┄┄┄┄┄┄

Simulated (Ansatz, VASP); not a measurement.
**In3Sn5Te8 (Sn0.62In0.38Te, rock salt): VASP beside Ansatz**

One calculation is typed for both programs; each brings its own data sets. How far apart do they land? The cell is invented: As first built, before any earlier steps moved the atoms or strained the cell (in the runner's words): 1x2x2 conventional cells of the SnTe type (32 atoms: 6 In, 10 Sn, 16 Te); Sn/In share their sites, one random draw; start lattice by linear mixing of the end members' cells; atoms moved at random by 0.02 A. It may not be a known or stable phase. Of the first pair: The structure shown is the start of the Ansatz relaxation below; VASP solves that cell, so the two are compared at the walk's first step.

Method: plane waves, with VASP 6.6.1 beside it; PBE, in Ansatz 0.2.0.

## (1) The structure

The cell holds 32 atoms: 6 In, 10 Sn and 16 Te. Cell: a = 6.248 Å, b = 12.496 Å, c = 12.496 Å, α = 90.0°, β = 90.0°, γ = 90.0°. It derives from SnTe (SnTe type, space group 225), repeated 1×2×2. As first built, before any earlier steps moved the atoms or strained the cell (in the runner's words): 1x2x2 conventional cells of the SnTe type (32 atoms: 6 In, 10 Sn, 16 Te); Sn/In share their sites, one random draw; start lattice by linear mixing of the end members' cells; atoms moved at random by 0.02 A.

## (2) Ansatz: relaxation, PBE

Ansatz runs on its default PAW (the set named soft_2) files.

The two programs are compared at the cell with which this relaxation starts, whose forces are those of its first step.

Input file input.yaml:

┄┄┄┄┄┄

= Action item =
The records above should be returned exactly.

= Answer section =
Simulated (Ansatz, VASP); not a measurement.
**In3Sn5Te8 (Sn0.62In0.38Te, rock salt): VASP beside Ansatz**

One calculation is typed for both programs; each brings its own data sets. How far apart do they land? The cell is invented: As first built, before any earlier steps moved the atoms or strained the cell (in the runner's words): 1x2x2 conventional cells of the SnTe type (32 atoms: 6 In, 10 Sn, 16 Te); Sn/In share their sites, one random draw; start lattice by linear mixing of the end members' cells; atoms moved at random by 0.02 A. It may not be a known or stable phase. Of the first pair: The structure shown is the start of the Ansatz relaxation below; VASP solves that cell, so the two are compared at the walk's first step.

Method: plane waves, with VASP 6.6.1 beside it; PBE, in Ansatz 0.2.0.

## (1) The structure

The cell holds 32 atoms: 6 In, 10 Sn and 16 Te. Cell: a = 6.248 Å, b = 12.496 Å, c = 12.496 Å, α = 90.0°, β = 90.0°, γ = 90.0°. It derives from SnTe (SnTe type, space group 225), repeated 1×2×2. As first built, before any earlier steps moved the atoms or strained the cell (in the runner's words): 1x2x2 conventional cells of the SnTe type (32 atoms: 6 In, 10 Sn, 16 Te); Sn/In share their sites, one random draw; start lattice by linear mixing of the end members' cells; atoms moved at random by 0.02 A.

## (2) Ansatz: relaxation, PBE

Ansatz runs on its default PAW (the set named soft_2) files.

The two programs are compared at the cell with which this relaxation starts, whose forces are those of its first step.

Input file input.yaml:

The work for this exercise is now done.